*SOURCE INFORMATION:*
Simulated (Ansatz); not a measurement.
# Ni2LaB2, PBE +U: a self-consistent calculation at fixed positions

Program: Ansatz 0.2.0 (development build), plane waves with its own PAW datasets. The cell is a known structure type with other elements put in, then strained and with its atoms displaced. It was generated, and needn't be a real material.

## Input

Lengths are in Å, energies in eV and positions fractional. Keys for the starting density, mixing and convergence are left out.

*ACTION ITEM:*
With every line intact, reproduce the listing verbatim.

*TASK SOLUTION:*
Simulated (Ansatz); not a measurement.
# Ni2LaB2, PBE +U: a self-consistent calculation at fixed positions

Program: Ansatz 0.2.0 (development build), plane waves with its own PAW datasets. The cell is a known structure type with other elements put in, then strained and with its atoms displaced. It was generated, and needn't be a real material.

## Input

Lengths are in Å, energies in eV and positions fractional. Keys for the starting density, mixing and convergence are left out.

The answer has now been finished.